Given data:
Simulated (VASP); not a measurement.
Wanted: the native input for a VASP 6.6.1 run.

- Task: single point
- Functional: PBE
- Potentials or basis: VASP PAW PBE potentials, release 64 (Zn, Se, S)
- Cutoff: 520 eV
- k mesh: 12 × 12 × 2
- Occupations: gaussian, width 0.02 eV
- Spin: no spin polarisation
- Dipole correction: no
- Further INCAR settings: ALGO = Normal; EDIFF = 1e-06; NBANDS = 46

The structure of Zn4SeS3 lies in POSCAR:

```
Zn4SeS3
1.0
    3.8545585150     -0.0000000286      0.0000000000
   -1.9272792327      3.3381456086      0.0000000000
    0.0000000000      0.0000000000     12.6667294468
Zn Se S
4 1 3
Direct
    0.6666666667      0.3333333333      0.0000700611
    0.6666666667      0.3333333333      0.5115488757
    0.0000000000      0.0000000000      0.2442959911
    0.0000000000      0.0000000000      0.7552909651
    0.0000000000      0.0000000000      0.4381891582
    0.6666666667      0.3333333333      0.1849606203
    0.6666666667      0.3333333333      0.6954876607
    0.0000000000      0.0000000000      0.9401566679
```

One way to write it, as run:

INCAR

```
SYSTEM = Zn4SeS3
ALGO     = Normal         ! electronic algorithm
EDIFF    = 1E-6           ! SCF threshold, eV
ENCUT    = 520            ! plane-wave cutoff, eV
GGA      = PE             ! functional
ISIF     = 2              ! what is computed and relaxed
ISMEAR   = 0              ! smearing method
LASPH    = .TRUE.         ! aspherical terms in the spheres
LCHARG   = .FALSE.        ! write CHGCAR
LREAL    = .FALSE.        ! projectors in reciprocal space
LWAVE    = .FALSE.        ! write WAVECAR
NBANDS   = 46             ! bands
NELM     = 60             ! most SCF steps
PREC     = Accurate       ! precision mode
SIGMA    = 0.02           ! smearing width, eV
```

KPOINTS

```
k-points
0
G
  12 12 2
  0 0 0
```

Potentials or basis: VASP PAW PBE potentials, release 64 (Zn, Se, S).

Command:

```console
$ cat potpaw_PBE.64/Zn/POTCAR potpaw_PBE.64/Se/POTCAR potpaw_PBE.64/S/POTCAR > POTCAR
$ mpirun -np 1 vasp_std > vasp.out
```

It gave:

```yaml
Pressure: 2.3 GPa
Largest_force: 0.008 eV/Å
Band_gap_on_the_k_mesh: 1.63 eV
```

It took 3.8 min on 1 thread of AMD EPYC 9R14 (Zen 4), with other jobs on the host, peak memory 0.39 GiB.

Assignment:
The lines running from the start of the data through the one that contains "- Dipole correction: no" should be reproduced exactly, and only those.

Expected answer:
Simulated (VASP); not a measurement.
Wanted: the native input for a VASP 6.6.1 run.

- Task: single point
- Functional: PBE
- Potentials or basis: VASP PAW PBE potentials, release 64 (Zn, Se, S)
- Cutoff: 520 eV
- k mesh: 12 × 12 × 2
- Occupations: gaussian, width 0.02 eV
- Spin: no spin polarisation
- Dipole correction: no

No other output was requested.